## Work task
Restate exactly the lines from the top of the listing below to the line containing "Program: Ansatz 0.2.0"; the remaining lines are not wanted.

:: Data section

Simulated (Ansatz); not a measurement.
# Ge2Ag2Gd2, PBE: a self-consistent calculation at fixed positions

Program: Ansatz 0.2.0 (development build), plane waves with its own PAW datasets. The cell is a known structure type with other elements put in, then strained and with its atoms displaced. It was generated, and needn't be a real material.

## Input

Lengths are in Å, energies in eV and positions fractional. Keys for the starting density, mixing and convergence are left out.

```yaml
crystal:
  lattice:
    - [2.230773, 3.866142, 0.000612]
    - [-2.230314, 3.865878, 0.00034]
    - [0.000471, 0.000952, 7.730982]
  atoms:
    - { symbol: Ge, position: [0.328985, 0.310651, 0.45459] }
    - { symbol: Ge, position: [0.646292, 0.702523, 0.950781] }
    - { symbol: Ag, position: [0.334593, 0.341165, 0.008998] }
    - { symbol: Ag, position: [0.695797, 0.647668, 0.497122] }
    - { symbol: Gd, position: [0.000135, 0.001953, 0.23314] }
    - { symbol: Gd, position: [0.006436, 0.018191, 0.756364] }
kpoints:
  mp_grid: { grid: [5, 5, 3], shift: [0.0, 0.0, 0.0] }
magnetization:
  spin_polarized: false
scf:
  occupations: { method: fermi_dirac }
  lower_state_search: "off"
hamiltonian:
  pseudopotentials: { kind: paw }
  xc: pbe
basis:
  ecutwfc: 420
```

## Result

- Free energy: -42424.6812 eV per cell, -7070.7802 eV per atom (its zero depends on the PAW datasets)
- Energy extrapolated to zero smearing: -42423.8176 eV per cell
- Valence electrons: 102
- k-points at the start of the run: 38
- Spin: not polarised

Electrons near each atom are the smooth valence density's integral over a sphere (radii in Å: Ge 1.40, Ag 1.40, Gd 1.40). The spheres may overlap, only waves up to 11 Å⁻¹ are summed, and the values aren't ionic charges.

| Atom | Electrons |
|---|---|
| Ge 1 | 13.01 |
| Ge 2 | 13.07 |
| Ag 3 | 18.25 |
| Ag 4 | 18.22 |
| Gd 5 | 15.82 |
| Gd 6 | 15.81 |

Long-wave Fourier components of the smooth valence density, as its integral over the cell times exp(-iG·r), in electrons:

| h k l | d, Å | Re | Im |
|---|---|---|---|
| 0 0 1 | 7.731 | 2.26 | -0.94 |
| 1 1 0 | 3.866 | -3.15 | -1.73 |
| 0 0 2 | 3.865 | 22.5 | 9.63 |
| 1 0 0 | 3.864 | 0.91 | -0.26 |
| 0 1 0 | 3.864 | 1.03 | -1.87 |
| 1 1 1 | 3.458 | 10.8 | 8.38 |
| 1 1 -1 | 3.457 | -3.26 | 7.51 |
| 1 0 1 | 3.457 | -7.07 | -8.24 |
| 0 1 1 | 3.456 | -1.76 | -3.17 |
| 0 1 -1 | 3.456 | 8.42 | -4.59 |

::::

## Reply
Simulated (Ansatz); not a measurement.
# Ge2Ag2Gd2, PBE: a self-consistent calculation at fixed positions

Program: Ansatz 0.2.0 (development build), plane waves with its own PAW datasets. The cell is a known structure type with other elements put in, then strained and with its atoms displaced. It was generated, and needn't be a real material.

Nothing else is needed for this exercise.